PROVIDED DATA -
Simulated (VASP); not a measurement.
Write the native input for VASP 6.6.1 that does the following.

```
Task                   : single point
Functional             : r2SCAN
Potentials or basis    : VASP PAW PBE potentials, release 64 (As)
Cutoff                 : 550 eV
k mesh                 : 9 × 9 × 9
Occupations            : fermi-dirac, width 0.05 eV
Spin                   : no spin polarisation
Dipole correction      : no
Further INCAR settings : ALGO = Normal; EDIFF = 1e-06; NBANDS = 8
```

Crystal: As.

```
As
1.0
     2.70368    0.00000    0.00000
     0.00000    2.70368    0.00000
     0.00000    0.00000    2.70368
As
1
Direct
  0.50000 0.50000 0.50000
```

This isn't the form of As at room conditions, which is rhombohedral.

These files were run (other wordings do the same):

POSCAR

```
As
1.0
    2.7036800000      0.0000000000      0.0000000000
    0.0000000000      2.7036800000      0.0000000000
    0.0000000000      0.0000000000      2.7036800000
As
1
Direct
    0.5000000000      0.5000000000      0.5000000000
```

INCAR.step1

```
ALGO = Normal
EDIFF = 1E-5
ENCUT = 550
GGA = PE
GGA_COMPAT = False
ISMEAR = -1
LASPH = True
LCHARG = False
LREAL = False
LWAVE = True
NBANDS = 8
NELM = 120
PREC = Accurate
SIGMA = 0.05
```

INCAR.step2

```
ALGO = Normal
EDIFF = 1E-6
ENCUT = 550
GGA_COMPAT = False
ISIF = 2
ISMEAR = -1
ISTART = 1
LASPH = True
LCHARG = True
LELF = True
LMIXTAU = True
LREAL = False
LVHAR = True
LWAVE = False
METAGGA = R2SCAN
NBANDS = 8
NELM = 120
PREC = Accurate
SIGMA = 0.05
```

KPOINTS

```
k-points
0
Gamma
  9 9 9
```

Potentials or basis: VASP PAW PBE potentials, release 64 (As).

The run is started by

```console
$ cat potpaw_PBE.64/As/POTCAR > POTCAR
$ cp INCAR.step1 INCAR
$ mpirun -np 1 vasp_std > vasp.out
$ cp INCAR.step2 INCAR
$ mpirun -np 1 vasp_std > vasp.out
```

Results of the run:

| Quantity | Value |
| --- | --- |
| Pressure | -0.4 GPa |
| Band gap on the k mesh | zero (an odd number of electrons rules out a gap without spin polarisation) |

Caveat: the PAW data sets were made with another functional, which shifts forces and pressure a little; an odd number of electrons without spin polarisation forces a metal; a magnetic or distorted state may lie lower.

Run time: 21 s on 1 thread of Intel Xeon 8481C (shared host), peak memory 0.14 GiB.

ASSIGNMENT - Copy the lines of the data above exactly as written, beginning with the line containing "Crystal: As." and ending with the line containing "This isn't the", and leave out all other lines.

ANSWER BOX -
Crystal: As.

```
As
1.0
     2.70368    0.00000    0.00000
     0.00000    2.70368    0.00000
     0.00000    0.00000    2.70368
As
1
Direct
  0.50000 0.50000 0.50000
```

This isn't the form of As at room conditions, which is rhombohedral.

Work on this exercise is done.